• Assigned task
All of the records below need to be returned exactly.

• Entries shown
☆ ☆ ☆ ☆ ☆

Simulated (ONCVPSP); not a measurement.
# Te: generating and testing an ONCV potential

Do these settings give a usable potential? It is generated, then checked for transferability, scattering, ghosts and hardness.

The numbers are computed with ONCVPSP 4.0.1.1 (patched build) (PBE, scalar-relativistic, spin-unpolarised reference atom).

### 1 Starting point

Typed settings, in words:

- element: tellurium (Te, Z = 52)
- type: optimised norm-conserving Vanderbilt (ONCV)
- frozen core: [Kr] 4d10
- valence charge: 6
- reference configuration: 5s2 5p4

☆ ☆ ☆ ☆ ☆

• Exercise result
Simulated (ONCVPSP); not a measurement.
# Te: generating and testing an ONCV potential

Do these settings give a usable potential? It is generated, then checked for transferability, scattering, ghosts and hardness.

The numbers are computed with ONCVPSP 4.0.1.1 (patched build) (PBE, scalar-relativistic, spin-unpolarised reference atom).

### 1 Starting point

Typed settings, in words:

- element: tellurium (Te, Z = 52)
- type: optimised norm-conserving Vanderbilt (ONCV)
- frozen core: [Kr] 4d10
- valence charge: 6
- reference configuration: 5s2 5p4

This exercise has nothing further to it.